### DATA EXTRACT
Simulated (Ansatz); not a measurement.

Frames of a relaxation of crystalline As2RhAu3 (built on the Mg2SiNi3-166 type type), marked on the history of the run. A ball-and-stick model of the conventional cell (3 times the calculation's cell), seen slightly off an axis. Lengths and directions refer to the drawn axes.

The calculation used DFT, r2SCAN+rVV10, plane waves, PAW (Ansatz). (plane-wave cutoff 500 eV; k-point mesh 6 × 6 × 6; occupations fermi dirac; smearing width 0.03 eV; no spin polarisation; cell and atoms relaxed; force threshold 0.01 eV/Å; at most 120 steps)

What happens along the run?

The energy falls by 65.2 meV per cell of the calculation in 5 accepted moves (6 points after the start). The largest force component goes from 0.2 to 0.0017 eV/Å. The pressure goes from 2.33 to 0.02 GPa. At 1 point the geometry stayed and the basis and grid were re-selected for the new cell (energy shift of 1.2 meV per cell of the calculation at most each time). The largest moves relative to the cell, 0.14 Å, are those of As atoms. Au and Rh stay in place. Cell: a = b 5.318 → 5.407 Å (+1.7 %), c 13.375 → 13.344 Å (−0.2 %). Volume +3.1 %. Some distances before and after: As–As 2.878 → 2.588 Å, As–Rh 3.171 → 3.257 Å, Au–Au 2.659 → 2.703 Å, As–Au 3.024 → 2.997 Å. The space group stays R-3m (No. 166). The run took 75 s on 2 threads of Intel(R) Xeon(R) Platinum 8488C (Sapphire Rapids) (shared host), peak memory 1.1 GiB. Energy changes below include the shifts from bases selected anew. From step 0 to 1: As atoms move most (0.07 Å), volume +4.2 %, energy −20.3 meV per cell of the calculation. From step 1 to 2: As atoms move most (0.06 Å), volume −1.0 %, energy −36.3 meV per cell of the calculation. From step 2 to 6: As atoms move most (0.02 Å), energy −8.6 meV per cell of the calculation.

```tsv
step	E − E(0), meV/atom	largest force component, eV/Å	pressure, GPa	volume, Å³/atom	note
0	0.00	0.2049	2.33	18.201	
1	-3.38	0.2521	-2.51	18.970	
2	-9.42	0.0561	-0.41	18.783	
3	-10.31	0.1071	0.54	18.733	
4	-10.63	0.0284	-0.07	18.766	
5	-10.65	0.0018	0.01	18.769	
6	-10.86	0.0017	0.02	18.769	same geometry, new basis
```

### WORK ITEM
Above are the records; from them, give again exactly the lines from the one containing "Frames of a" through the one containing "What happens along the run?", both included.

### WRITTEN RESPONSE
Frames of a relaxation of crystalline As2RhAu3 (built on the Mg2SiNi3-166 type type), marked on the history of the run. A ball-and-stick model of the conventional cell (3 times the calculation's cell), seen slightly off an axis. Lengths and directions refer to the drawn axes.

The calculation used DFT, r2SCAN+rVV10, plane waves, PAW (Ansatz). (plane-wave cutoff 500 eV; k-point mesh 6 × 6 × 6; occupations fermi dirac; smearing width 0.03 eV; no spin polarisation; cell and atoms relaxed; force threshold 0.01 eV/Å; at most 120 steps)

What happens along the run?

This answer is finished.